● **ACTION ITEM**
Repeat, without any change, the entries presented below.

● **ENTRIES PROVIDED**
________________________________________

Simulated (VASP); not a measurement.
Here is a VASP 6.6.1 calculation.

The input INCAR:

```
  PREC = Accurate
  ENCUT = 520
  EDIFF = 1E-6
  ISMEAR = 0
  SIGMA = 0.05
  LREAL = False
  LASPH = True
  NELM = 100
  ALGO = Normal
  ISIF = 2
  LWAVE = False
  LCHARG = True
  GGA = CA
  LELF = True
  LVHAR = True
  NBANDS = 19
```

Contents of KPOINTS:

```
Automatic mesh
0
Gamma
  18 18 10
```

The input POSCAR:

________________________________________

● **WORKED SOLUTION**
Simulated (VASP); not a measurement.
Here is a VASP 6.6.1 calculation.

The input INCAR:

```
  PREC = Accurate
  ENCUT = 520
  EDIFF = 1E-6
  ISMEAR = 0
  SIGMA = 0.05
  LREAL = False
  LASPH = True
  NELM = 100
  ALGO = Normal
  ISIF = 2
  LWAVE = False
  LCHARG = True
  GGA = CA
  LELF = True
  LVHAR = True
  NBANDS = 19
```

Contents of KPOINTS:

```
Automatic mesh
0
Gamma
  18 18 10
```

The input POSCAR:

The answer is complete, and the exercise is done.